*** Begin section ***
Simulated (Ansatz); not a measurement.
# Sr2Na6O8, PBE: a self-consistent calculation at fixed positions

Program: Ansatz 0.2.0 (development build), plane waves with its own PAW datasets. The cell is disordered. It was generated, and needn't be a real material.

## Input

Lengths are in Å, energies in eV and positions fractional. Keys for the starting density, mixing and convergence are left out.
*** End section ***

» **Work task**:
Give back the data above exactly as it appears.

» **Exercise solution**:
Simulated (Ansatz); not a measurement.
# Sr2Na6O8, PBE: a self-consistent calculation at fixed positions

Program: Ansatz 0.2.0 (development build), plane waves with its own PAW datasets. The cell is disordered. It was generated, and needn't be a real material.

## Input

Lengths are in Å, energies in eV and positions fractional. Keys for the starting density, mixing and convergence are left out.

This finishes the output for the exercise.